*Data extract*.
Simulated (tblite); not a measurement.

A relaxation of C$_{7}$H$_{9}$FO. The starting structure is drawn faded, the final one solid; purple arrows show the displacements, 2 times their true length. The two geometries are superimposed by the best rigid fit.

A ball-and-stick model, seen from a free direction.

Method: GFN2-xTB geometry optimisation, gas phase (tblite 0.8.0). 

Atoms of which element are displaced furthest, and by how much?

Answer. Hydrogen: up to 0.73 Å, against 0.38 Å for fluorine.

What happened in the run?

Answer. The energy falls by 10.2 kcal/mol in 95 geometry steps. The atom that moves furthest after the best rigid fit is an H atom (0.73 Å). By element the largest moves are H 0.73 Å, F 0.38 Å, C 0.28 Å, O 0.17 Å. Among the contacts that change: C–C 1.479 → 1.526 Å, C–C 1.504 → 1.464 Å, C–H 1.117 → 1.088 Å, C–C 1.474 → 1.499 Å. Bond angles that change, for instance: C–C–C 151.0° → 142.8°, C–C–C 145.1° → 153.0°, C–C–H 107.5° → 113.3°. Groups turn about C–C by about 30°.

*Work request*. Quote every entry exactly.

*Expected answer*.
Simulated (tblite); not a measurement.

A relaxation of C$_{7}$H$_{9}$FO. The starting structure is drawn faded, the final one solid; purple arrows show the displacements, 2 times their true length. The two geometries are superimposed by the best rigid fit.

A ball-and-stick model, seen from a free direction.

Method: GFN2-xTB geometry optimisation, gas phase (tblite 0.8.0). 

Atoms of which element are displaced furthest, and by how much?

Answer. Hydrogen: up to 0.73 Å, against 0.38 Å for fluorine.

What happened in the run?

Answer. The energy falls by 10.2 kcal/mol in 95 geometry steps. The atom that moves furthest after the best rigid fit is an H atom (0.73 Å). By element the largest moves are H 0.73 Å, F 0.38 Å, C 0.28 Å, O 0.17 Å. Among the contacts that change: C–C 1.479 → 1.526 Å, C–C 1.504 → 1.464 Å, C–H 1.117 → 1.088 Å, C–C 1.474 → 1.499 Å. Bond angles that change, for instance: C–C–C 151.0° → 142.8°, C–C–C 145.1° → 153.0°, C–C–H 107.5° → 113.3°. Groups turn about C–C by about 30°.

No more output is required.